_ACTION ITEM_. Starting at the first line of the records below, transcribe each line exactly, ending with the line that contains "Q: What does the optimiser find from here?".

_INFORMATION_.

#####

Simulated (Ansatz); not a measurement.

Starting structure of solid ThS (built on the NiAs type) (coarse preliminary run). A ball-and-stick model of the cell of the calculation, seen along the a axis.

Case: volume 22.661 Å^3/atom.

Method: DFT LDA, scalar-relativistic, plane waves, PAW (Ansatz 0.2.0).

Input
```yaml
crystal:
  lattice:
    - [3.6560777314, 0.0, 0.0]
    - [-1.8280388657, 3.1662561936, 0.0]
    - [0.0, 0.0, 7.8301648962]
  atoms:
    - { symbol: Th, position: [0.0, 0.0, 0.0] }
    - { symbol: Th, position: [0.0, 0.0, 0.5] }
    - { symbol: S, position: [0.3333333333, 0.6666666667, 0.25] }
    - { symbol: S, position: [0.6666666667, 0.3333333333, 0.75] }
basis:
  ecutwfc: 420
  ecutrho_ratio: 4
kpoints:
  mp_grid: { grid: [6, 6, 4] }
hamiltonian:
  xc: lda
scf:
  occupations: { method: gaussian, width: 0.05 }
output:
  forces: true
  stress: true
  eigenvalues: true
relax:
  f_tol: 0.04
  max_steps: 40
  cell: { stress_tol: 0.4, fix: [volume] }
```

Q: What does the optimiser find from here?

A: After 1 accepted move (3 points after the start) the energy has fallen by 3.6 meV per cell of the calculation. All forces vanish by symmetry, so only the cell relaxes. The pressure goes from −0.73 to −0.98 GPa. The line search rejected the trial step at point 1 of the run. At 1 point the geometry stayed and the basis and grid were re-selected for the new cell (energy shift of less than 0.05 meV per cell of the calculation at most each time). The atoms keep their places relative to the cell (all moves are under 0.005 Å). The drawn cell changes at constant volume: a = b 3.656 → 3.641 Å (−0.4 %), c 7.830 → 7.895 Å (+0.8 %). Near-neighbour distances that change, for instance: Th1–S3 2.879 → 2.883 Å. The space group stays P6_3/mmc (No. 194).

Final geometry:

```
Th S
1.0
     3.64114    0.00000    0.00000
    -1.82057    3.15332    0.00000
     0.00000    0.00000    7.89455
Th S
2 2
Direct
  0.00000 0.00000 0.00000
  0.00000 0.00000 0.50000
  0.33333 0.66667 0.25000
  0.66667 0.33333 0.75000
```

#####

_TASK RESPONSE_.
Simulated (Ansatz); not a measurement.

Starting structure of solid ThS (built on the NiAs type) (coarse preliminary run). A ball-and-stick model of the cell of the calculation, seen along the a axis.

Case: volume 22.661 Å^3/atom.

Method: DFT LDA, scalar-relativistic, plane waves, PAW (Ansatz 0.2.0).

Input
```yaml
crystal:
  lattice:
    - [3.6560777314, 0.0, 0.0]
    - [-1.8280388657, 3.1662561936, 0.0]
    - [0.0, 0.0, 7.8301648962]
  atoms:
    - { symbol: Th, position: [0.0, 0.0, 0.0] }
    - { symbol: Th, position: [0.0, 0.0, 0.5] }
    - { symbol: S, position: [0.3333333333, 0.6666666667, 0.25] }
    - { symbol: S, position: [0.6666666667, 0.3333333333, 0.75] }
basis:
  ecutwfc: 420
  ecutrho_ratio: 4
kpoints:
  mp_grid: { grid: [6, 6, 4] }
hamiltonian:
  xc: lda
scf:
  occupations: { method: gaussian, width: 0.05 }
output:
  forces: true
  stress: true
  eigenvalues: true
relax:
  f_tol: 0.04
  max_steps: 40
  cell: { stress_tol: 0.4, fix: [volume] }
```

Q: What does the optimiser find from here?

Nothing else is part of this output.